# [BRIEF]
Once you have read the entries below, repeat all of them exactly.

# [DATA EXTRACT]
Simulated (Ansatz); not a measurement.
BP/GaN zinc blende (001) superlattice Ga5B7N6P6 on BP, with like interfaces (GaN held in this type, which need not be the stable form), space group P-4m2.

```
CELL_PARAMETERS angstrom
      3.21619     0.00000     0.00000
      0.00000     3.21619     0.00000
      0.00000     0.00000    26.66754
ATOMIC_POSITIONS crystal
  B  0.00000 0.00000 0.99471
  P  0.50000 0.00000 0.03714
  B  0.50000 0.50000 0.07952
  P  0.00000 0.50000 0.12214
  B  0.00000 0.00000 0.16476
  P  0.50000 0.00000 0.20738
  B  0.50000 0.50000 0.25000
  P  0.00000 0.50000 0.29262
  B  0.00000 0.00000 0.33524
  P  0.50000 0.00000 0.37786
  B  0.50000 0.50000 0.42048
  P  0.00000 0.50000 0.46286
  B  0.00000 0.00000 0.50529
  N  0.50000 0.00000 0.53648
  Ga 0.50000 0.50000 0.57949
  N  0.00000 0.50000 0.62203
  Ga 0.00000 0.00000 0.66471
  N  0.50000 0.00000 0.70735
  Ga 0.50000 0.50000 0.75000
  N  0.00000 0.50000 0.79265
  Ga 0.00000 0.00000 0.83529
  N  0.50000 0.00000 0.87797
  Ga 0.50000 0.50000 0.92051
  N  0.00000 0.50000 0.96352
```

# [WRITTEN REPLY]
Simulated (Ansatz); not a measurement.
BP/GaN zinc blende (001) superlattice Ga5B7N6P6 on BP, with like interfaces (GaN held in this type, which need not be the stable form), space group P-4m2.

```
CELL_PARAMETERS angstrom
      3.21619     0.00000     0.00000
      0.00000     3.21619     0.00000
      0.00000     0.00000    26.66754
ATOMIC_POSITIONS crystal
  B  0.00000 0.00000 0.99471
  P  0.50000 0.00000 0.03714
  B  0.50000 0.50000 0.07952
  P  0.00000 0.50000 0.12214
  B  0.00000 0.00000 0.16476
  P  0.50000 0.00000 0.20738
  B  0.50000 0.50000 0.25000
  P  0.00000 0.50000 0.29262
  B  0.00000 0.00000 0.33524
  P  0.50000 0.00000 0.37786
  B  0.50000 0.50000 0.42048
  P  0.00000 0.50000 0.46286
  B  0.00000 0.00000 0.50529
  N  0.50000 0.00000 0.53648
  Ga 0.50000 0.50000 0.57949
  N  0.00000 0.50000 0.62203
  Ga 0.00000 0.00000 0.66471
  N  0.50000 0.00000 0.70735
  Ga 0.50000 0.50000 0.75000
  N  0.00000 0.50000 0.79265
  Ga 0.00000 0.00000 0.83529
  N  0.50000 0.00000 0.87797
  Ga 0.50000 0.50000 0.92051
  N  0.00000 0.50000 0.96352
```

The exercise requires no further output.